- _ACTIVITY_: What do the lines say from the start of the entries through the one containing "# Site occupancy"? Repeat them exactly.

- _RECORDS PROVIDED_:
───

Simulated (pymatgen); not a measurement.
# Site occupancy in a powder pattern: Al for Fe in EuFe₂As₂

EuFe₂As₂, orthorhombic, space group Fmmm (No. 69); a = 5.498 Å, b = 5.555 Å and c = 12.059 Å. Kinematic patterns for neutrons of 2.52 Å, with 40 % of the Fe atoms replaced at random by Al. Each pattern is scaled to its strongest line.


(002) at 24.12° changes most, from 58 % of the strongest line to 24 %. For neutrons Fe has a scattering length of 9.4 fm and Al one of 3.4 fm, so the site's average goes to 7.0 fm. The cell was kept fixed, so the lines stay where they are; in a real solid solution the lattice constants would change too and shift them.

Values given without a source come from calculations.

───

- _ANSWER SECTION_:
Simulated (pymatgen); not a measurement.
# Site occupancy in a powder pattern: Al for Fe in EuFe₂As₂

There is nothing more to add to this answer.